WORK ORDER - The line containing "new warnings |" marks the end, so write out exactly every line from the top of the entries below through that one.

________

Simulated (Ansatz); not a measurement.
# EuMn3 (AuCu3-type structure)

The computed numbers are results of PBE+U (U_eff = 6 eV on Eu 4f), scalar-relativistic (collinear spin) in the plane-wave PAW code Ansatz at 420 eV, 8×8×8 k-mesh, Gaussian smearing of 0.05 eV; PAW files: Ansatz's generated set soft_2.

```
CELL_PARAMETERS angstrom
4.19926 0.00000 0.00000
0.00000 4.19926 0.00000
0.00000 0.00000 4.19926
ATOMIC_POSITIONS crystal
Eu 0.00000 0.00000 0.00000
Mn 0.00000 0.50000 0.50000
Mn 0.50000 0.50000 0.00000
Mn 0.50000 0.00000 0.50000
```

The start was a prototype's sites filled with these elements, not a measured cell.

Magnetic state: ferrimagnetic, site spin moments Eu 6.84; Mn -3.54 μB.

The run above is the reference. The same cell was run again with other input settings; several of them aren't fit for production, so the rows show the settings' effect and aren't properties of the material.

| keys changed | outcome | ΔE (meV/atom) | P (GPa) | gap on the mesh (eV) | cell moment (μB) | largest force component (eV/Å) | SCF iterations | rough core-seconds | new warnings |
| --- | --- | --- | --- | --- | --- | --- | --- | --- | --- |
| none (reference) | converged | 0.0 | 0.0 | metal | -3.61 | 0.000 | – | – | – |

________

RESPONSE -
Simulated (Ansatz); not a measurement.
# EuMn3 (AuCu3-type structure)

The computed numbers are results of PBE+U (U_eff = 6 eV on Eu 4f), scalar-relativistic (collinear spin) in the plane-wave PAW code Ansatz at 420 eV, 8×8×8 k-mesh, Gaussian smearing of 0.05 eV; PAW files: Ansatz's generated set soft_2.

```
CELL_PARAMETERS angstrom
4.19926 0.00000 0.00000
0.00000 4.19926 0.00000
0.00000 0.00000 4.19926
ATOMIC_POSITIONS crystal
Eu 0.00000 0.00000 0.00000
Mn 0.00000 0.50000 0.50000
Mn 0.50000 0.50000 0.00000
Mn 0.50000 0.00000 0.50000
```

The start was a prototype's sites filled with these elements, not a measured cell.

Magnetic state: ferrimagnetic, site spin moments Eu 6.84; Mn -3.54 μB.

The run above is the reference. The same cell was run again with other input settings; several of them aren't fit for production, so the rows show the settings' effect and aren't properties of the material.

| keys changed | outcome | ΔE (meV/atom) | P (GPa) | gap on the mesh (eV) | cell moment (μB) | largest force component (eV/Å) | SCF iterations | rough core-seconds | new warnings |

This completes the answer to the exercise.